■ Required action ■
For the entries below, the result should be an exact transcription of the lines from the one with "4 | 10.01 |" up to and including the one with "12 | 2.09 |", and only those.

■ Recorded information ■
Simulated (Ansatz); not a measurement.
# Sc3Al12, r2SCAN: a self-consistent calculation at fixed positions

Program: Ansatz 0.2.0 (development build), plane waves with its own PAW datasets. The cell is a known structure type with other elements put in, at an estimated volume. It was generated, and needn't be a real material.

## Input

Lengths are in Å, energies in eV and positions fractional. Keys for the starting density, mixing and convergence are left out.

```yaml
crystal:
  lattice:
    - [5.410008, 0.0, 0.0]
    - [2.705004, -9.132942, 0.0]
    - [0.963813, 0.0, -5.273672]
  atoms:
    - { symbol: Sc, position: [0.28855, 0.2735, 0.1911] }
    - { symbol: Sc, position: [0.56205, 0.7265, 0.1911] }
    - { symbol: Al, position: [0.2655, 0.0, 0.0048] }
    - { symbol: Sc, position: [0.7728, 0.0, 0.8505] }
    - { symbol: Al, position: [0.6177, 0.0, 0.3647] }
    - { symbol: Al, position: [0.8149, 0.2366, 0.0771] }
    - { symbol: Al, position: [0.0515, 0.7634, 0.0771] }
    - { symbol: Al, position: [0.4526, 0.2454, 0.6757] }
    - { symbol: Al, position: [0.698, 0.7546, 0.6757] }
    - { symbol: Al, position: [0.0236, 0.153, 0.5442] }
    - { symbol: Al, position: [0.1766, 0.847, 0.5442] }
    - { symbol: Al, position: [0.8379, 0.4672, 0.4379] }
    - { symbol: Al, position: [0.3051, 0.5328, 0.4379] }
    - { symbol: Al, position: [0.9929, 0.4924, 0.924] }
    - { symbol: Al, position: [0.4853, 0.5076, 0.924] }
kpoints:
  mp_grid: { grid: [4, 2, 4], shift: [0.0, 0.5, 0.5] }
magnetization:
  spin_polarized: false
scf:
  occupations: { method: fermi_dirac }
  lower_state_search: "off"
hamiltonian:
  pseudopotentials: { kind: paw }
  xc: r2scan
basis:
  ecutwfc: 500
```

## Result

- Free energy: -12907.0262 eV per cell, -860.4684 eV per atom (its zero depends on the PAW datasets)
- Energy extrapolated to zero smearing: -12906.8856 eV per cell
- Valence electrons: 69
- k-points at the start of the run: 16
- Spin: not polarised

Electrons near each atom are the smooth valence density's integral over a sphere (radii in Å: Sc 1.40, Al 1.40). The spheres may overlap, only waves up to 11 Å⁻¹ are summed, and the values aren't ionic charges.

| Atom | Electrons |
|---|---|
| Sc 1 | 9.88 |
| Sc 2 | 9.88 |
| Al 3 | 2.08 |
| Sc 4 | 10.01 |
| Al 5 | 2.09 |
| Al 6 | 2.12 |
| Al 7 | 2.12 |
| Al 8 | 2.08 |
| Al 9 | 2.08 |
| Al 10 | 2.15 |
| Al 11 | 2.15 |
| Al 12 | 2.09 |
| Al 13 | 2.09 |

■ Written solution ■
| Sc 4 | 10.01 |
| Al 5 | 2.09 |
| Al 6 | 2.12 |
| Al 7 | 2.12 |
| Al 8 | 2.08 |
| Al 9 | 2.08 |
| Al 10 | 2.15 |
| Al 11 | 2.15 |
| Al 12 | 2.09 |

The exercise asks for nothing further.